**Exercise**
All lines between the start of the listing below and the line containing "5.04 | 6.04 |", inclusive, must be repeated exactly.

**Data section**

□ □ □ □

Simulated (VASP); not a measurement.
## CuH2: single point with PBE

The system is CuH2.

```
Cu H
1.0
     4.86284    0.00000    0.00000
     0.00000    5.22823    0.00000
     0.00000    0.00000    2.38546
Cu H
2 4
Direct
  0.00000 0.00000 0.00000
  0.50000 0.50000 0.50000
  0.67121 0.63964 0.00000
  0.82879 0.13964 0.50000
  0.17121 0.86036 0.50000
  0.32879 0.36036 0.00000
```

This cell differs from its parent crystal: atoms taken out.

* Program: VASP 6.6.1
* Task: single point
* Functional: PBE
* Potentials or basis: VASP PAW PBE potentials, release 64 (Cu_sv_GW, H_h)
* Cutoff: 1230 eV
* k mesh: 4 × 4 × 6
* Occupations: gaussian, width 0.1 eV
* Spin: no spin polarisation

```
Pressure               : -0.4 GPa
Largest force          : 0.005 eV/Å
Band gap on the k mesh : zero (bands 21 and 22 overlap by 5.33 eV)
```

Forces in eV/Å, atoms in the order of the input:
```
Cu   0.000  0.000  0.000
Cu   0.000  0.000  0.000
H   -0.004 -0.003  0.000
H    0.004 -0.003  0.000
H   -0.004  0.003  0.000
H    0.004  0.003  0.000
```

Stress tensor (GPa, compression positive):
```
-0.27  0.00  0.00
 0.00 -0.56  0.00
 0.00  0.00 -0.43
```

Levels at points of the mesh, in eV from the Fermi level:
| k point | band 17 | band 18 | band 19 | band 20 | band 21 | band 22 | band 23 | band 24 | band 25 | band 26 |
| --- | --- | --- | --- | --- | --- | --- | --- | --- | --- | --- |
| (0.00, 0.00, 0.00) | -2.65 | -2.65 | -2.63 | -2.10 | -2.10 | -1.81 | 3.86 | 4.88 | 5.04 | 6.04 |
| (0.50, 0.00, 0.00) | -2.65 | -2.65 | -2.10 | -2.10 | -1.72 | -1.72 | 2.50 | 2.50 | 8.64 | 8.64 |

□ □ □ □

**Task answer**
Simulated (VASP); not a measurement.
## CuH2: single point with PBE

The system is CuH2.

```
Cu H
1.0
     4.86284    0.00000    0.00000
     0.00000    5.22823    0.00000
     0.00000    0.00000    2.38546
Cu H
2 4
Direct
  0.00000 0.00000 0.00000
  0.50000 0.50000 0.50000
  0.67121 0.63964 0.00000
  0.82879 0.13964 0.50000
  0.17121 0.86036 0.50000
  0.32879 0.36036 0.00000
```

This cell differs from its parent crystal: atoms taken out.

* Program: VASP 6.6.1
* Task: single point
* Functional: PBE
* Potentials or basis: VASP PAW PBE potentials, release 64 (Cu_sv_GW, H_h)
* Cutoff: 1230 eV
* k mesh: 4 × 4 × 6
* Occupations: gaussian, width 0.1 eV
* Spin: no spin polarisation

```
Pressure               : -0.4 GPa
Largest force          : 0.005 eV/Å
Band gap on the k mesh : zero (bands 21 and 22 overlap by 5.33 eV)
```

Forces in eV/Å, atoms in the order of the input:
```
Cu   0.000  0.000  0.000
Cu   0.000  0.000  0.000
H   -0.004 -0.003  0.000
H    0.004 -0.003  0.000
H   -0.004  0.003  0.000
H    0.004  0.003  0.000
```

Stress tensor (GPa, compression positive):
```
-0.27  0.00  0.00
 0.00 -0.56  0.00
 0.00  0.00 -0.43
```

Levels at points of the mesh, in eV from the Fermi level:
| k point | band 17 | band 18 | band 19 | band 20 | band 21 | band 22 | band 23 | band 24 | band 25 | band 26 |
| --- | --- | --- | --- | --- | --- | --- | --- | --- | --- | --- |
| (0.00, 0.00, 0.00) | -2.65 | -2.65 | -2.63 | -2.10 | -2.10 | -1.81 | 3.86 | 4.88 | 5.04 | 6.04 |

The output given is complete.